**Work task:**
Transcribe the following entries word for word. End with the line where "### Step 2." appears.

Start of Block
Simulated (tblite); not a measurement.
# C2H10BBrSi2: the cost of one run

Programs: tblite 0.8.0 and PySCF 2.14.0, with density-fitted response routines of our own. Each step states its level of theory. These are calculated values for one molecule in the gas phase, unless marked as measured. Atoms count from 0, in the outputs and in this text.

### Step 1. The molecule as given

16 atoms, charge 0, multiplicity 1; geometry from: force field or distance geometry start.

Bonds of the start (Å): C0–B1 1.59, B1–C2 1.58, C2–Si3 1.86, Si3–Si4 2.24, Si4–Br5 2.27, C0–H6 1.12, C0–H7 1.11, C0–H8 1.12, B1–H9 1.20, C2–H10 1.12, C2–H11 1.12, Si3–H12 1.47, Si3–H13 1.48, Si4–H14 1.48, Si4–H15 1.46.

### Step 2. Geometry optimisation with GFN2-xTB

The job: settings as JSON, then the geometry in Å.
End of Block

**Exercise response:**
Simulated (tblite); not a measurement.
# C2H10BBrSi2: the cost of one run

Programs: tblite 0.8.0 and PySCF 2.14.0, with density-fitted response routines of our own. Each step states its level of theory. These are calculated values for one molecule in the gas phase, unless marked as measured. Atoms count from 0, in the outputs and in this text.

### Step 1. The molecule as given

16 atoms, charge 0, multiplicity 1; geometry from: force field or distance geometry start.

Bonds of the start (Å): C0–B1 1.59, B1–C2 1.58, C2–Si3 1.86, Si3–Si4 2.24, Si4–Br5 2.27, C0–H6 1.12, C0–H7 1.11, C0–H8 1.12, B1–H9 1.20, C2–H10 1.12, C2–H11 1.12, Si3–H12 1.47, Si3–H13 1.48, Si4–H14 1.48, Si4–H15 1.46.

### Step 2. Geometry optimisation with GFN2-xTB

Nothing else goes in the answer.